** EXTRACTED ENTRIES follows **

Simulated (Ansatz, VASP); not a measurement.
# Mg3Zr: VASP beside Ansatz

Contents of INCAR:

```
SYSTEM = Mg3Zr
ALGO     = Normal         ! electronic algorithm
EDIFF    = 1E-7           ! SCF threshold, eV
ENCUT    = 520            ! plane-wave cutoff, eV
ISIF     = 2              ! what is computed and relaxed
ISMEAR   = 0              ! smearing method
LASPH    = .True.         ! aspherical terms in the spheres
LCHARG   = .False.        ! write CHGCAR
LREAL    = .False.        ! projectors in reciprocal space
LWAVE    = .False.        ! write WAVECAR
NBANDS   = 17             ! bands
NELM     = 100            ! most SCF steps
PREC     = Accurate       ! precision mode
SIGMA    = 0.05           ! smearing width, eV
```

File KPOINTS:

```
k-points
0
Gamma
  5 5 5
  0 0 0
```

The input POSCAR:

** End of EXTRACTED ENTRIES **

Repeat the whole listing, keeping every word exactly as it is.

Simulated (Ansatz, VASP); not a measurement.
# Mg3Zr: VASP beside Ansatz

Contents of INCAR:

```
SYSTEM = Mg3Zr
ALGO     = Normal         ! electronic algorithm
EDIFF    = 1E-7           ! SCF threshold, eV
ENCUT    = 520            ! plane-wave cutoff, eV
ISIF     = 2              ! what is computed and relaxed
ISMEAR   = 0              ! smearing method
LASPH    = .True.         ! aspherical terms in the spheres
LCHARG   = .False.        ! write CHGCAR
LREAL    = .False.        ! projectors in reciprocal space
LWAVE    = .False.        ! write WAVECAR
NBANDS   = 17             ! bands
NELM     = 100            ! most SCF steps
PREC     = Accurate       ! precision mode
SIGMA    = 0.05           ! smearing width, eV
```

File KPOINTS:

```
k-points
0
Gamma
  5 5 5
  0 0 0
```

The input POSCAR:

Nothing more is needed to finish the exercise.